+++ MATERIAL SHOWN

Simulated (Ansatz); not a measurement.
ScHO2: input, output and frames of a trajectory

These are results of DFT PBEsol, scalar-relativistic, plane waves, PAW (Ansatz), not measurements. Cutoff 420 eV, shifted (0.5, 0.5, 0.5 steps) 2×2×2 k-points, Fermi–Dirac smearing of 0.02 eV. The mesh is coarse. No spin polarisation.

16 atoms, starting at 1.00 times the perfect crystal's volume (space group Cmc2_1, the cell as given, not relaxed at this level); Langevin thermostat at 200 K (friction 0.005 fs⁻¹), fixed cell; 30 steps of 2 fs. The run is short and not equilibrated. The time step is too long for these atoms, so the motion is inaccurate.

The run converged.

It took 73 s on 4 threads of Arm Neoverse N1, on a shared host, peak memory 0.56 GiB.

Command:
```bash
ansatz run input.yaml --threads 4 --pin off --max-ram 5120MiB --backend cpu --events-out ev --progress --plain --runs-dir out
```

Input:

++++++

▸ TASK ITEM
Write out exactly the lines above between the line with "ScHO2: input, output" and the line with "These are results", inclusive, and nothing beyond them.

▸ WRITTEN ANSWER
ScHO2: input, output and frames of a trajectory

These are results of DFT PBEsol, scalar-relativistic, plane waves, PAW (Ansatz), not measurements. Cutoff 420 eV, shifted (0.5, 0.5, 0.5 steps) 2×2×2 k-points, Fermi–Dirac smearing of 0.02 eV. The mesh is coarse. No spin polarisation.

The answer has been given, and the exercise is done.